Record set —
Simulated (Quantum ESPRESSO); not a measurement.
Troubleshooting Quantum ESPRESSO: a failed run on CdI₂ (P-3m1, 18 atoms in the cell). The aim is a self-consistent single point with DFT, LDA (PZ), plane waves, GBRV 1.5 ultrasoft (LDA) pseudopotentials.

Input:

Requirement — Would you reproduce the whole listing above, word for word?

Result —
Simulated (Quantum ESPRESSO); not a measurement.
Troubleshooting Quantum ESPRESSO: a failed run on CdI₂ (P-3m1, 18 atoms in the cell). The aim is a self-consistent single point with DFT, LDA (PZ), plane waves, GBRV 1.5 ultrasoft (LDA) pseudopotentials.

Input:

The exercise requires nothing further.